Please give again, word for word, the lines that lie between the start of the listing below and the line with "# Tm2TeN2, PBE", both included.

......

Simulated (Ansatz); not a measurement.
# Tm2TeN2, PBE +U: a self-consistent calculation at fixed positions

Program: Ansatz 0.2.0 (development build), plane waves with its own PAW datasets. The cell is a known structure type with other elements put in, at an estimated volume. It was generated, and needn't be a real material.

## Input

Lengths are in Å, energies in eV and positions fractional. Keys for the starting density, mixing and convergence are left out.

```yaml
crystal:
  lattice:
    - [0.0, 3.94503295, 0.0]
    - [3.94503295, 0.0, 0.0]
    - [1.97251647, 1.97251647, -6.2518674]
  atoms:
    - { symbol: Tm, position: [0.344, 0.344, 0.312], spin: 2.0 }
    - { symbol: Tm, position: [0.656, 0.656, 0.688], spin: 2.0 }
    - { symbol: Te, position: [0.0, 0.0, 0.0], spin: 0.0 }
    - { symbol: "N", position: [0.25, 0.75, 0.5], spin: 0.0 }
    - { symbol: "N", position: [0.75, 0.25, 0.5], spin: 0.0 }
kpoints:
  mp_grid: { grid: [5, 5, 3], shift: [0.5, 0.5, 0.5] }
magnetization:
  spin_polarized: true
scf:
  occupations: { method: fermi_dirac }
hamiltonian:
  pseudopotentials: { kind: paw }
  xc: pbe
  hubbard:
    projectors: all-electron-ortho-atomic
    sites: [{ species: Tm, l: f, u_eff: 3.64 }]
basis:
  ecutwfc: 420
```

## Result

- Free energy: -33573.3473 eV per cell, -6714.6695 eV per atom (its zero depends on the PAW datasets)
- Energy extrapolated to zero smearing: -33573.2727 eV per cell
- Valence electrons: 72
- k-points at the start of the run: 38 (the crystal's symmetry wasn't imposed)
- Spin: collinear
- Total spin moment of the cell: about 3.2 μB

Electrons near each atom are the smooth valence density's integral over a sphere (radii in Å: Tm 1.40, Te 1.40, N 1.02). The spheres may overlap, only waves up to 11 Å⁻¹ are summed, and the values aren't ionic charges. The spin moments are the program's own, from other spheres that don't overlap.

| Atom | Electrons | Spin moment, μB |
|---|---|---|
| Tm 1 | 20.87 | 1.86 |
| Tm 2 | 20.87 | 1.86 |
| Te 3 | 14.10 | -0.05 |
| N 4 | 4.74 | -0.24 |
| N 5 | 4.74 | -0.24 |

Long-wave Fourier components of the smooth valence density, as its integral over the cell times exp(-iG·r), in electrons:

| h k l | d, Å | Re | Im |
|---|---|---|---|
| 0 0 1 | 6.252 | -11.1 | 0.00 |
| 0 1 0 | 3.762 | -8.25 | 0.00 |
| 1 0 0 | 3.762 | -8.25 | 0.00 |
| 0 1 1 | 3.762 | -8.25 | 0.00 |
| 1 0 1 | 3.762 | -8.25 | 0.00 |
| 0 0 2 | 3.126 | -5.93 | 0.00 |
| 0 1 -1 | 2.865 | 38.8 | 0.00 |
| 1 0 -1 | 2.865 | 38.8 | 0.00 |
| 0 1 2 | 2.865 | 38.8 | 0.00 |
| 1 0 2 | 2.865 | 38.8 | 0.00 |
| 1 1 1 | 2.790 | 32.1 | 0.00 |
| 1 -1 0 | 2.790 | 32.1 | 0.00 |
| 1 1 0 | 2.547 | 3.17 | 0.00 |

......

** RESPONSE **
Simulated (Ansatz); not a measurement.
# Tm2TeN2, PBE +U: a self-consistent calculation at fixed positions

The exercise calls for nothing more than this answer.